*Data listing*:
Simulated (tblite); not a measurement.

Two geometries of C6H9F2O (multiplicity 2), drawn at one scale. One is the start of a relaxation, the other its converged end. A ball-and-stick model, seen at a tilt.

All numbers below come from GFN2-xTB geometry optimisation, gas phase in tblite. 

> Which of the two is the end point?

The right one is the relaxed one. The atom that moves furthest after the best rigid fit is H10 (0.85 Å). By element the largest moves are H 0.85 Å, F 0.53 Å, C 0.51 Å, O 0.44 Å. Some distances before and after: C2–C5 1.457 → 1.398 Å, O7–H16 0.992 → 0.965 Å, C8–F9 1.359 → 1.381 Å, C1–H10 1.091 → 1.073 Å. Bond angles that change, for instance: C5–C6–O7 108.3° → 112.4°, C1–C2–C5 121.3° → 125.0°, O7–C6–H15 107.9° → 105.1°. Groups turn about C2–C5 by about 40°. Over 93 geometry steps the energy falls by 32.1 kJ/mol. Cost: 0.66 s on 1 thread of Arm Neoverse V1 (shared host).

*Work task*: Go through the records from the first line and copy each one exactly, ending after the line that contains "Two geometries of". Give nothing else.

*Your solution*:
Simulated (tblite); not a measurement.

Two geometries of C6H9F2O (multiplicity 2), drawn at one scale. One is the start of a relaxation, the other its converged end. A ball-and-stick model, seen at a tilt.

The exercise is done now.